━━━━

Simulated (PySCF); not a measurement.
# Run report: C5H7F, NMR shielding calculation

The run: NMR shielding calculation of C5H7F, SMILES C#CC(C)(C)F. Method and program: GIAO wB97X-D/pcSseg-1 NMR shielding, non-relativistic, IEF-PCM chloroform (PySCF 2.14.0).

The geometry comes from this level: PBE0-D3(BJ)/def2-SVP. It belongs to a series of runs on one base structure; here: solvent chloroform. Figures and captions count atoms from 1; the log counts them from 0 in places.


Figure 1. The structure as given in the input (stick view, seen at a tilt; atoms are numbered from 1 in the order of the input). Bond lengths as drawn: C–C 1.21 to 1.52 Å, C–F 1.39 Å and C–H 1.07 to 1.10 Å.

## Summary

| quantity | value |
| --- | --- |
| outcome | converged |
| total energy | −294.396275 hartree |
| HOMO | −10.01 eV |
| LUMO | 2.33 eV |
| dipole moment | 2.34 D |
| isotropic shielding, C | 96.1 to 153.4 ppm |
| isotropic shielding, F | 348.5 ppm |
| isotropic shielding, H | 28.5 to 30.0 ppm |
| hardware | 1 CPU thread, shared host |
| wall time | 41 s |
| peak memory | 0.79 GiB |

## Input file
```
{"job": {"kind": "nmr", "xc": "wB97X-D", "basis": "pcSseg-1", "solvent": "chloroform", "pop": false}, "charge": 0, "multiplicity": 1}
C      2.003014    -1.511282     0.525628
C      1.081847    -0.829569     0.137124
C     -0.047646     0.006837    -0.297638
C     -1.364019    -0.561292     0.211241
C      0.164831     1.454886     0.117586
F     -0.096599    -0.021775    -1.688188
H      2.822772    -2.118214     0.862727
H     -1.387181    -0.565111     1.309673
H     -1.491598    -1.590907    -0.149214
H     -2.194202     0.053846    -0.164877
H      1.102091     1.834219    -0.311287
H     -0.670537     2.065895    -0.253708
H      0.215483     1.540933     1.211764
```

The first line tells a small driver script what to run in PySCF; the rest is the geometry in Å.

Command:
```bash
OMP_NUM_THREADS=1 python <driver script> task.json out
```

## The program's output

━━━━

REQUIREMENT – Print the material above verbatim, first line through the line containing "The geometry comes", both included.

YOUR RESPONSE –
Simulated (PySCF); not a measurement.
# Run report: C5H7F, NMR shielding calculation

The run: NMR shielding calculation of C5H7F, SMILES C#CC(C)(C)F. Method and program: GIAO wB97X-D/pcSseg-1 NMR shielding, non-relativistic, IEF-PCM chloroform (PySCF 2.14.0).

The geometry comes from this level: PBE0-D3(BJ)/def2-SVP. It belongs to a series of runs on one base structure; here: solvent chloroform. Figures and captions count atoms from 1; the log counts them from 0 in places.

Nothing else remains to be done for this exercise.